##########

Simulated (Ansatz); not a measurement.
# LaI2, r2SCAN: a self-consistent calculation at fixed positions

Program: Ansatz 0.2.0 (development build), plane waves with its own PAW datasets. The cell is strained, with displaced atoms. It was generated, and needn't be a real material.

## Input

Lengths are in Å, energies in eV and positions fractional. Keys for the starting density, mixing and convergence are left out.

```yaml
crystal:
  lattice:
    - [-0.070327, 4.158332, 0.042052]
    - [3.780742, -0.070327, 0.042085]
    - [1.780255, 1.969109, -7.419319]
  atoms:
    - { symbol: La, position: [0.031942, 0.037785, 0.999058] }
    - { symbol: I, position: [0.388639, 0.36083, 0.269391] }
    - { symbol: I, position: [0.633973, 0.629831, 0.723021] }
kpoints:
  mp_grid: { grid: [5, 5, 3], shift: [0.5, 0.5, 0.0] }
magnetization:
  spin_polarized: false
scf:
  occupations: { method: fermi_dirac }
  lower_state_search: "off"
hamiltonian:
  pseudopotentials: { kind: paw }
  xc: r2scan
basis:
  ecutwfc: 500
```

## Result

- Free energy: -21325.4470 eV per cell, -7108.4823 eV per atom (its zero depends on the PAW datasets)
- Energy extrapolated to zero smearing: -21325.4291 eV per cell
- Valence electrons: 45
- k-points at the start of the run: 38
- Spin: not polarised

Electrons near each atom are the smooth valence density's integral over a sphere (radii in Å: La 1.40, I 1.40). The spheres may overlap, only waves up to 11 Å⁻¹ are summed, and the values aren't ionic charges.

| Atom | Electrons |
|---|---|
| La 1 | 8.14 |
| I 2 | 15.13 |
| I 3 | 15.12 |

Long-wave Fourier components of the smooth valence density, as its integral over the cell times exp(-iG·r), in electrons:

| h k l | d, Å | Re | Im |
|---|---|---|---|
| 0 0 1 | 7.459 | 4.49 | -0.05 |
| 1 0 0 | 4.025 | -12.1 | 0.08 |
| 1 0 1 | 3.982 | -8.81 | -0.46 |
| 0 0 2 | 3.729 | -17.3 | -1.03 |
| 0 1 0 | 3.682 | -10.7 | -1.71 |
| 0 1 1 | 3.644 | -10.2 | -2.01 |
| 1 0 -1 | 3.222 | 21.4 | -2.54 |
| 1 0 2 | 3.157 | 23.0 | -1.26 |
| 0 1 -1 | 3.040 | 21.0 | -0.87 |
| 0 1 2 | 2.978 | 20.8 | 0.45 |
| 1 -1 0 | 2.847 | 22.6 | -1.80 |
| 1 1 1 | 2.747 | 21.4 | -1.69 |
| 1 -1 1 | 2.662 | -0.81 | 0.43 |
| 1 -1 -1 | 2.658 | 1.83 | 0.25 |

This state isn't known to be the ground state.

##########

REQUIRED ACTION: Start with the first line. Please copy exactly each line of the listing through the one with "Program: Ansatz 0.2.0", including it.

WRITTEN ANSWER:
Simulated (Ansatz); not a measurement.
# LaI2, r2SCAN: a self-consistent calculation at fixed positions

Program: Ansatz 0.2.0 (development build), plane waves with its own PAW datasets. The cell is strained, with displaced atoms. It was generated, and needn't be a real material.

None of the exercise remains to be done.